→ Requirement: Could you return all of the data exactly as given?

→ Dataset excerpts:
—————

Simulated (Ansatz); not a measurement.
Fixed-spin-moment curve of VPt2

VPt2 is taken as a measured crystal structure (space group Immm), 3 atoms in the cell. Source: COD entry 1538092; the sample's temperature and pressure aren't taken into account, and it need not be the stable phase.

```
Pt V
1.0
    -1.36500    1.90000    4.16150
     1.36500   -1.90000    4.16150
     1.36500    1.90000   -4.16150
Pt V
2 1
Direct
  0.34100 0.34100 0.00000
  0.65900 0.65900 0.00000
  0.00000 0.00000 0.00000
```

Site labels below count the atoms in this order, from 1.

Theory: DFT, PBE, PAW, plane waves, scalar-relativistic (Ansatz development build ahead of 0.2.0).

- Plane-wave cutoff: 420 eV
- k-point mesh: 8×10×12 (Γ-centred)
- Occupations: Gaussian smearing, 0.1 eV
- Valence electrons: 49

—————

→ Answer section:
Simulated (Ansatz); not a measurement.
Fixed-spin-moment curve of VPt2

VPt2 is taken as a measured crystal structure (space group Immm), 3 atoms in the cell. Source: COD entry 1538092; the sample's temperature and pressure aren't taken into account, and it need not be the stable phase.

```
Pt V
1.0
    -1.36500    1.90000    4.16150
     1.36500   -1.90000    4.16150
     1.36500    1.90000   -4.16150
Pt V
2 1
Direct
  0.34100 0.34100 0.00000
  0.65900 0.65900 0.00000
  0.00000 0.00000 0.00000
```

Site labels below count the atoms in this order, from 1.

Theory: DFT, PBE, PAW, plane waves, scalar-relativistic (Ansatz development build ahead of 0.2.0).

- Plane-wave cutoff: 420 eV
- k-point mesh: 8×10×12 (Γ-centred)
- Occupations: Gaussian smearing, 0.1 eV
- Valence electrons: 49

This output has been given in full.